#### [Required action]
Using the listing below, retype exactly the lines starting at the one with "Process, species as" and ending at the one with "Each molecule is", and include both.

#### [Supplied data]
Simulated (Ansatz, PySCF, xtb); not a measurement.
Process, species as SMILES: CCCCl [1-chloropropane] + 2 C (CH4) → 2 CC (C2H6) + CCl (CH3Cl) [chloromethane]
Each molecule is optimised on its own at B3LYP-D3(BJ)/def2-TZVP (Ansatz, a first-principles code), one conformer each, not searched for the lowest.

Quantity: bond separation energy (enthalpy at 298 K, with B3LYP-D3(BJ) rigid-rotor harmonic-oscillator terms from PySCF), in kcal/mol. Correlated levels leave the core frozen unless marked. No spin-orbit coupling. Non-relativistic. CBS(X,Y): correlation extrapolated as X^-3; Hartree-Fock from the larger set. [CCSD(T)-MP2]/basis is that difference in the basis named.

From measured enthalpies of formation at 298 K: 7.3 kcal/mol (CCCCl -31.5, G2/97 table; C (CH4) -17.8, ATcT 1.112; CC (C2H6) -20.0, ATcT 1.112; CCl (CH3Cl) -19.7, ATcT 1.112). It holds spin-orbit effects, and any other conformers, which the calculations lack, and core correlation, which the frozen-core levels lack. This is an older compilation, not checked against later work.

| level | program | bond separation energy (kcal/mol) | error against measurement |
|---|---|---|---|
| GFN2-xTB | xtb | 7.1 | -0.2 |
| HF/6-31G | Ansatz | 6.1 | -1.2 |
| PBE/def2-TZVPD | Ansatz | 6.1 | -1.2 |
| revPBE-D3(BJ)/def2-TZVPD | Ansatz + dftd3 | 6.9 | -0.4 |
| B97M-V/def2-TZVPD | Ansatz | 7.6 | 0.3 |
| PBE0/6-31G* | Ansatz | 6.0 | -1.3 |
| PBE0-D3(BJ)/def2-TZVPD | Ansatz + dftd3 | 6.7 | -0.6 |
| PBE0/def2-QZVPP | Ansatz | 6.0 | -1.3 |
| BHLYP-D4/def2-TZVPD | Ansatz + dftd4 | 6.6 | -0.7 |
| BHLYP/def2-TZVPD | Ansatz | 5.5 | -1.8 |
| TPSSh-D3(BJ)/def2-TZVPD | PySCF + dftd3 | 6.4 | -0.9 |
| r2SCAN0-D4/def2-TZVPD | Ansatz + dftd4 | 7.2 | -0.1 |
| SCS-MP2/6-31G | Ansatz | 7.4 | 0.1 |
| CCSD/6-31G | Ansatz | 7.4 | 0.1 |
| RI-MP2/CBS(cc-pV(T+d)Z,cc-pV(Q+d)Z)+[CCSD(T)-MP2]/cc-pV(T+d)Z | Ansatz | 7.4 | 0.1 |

#### [Written solution]
Process, species as SMILES: CCCCl [1-chloropropane] + 2 C (CH4) → 2 CC (C2H6) + CCl (CH3Cl) [chloromethane]
Each molecule is optimised on its own at B3LYP-D3(BJ)/def2-TZVP (Ansatz, a first-principles code), one conformer each, not searched for the lowest.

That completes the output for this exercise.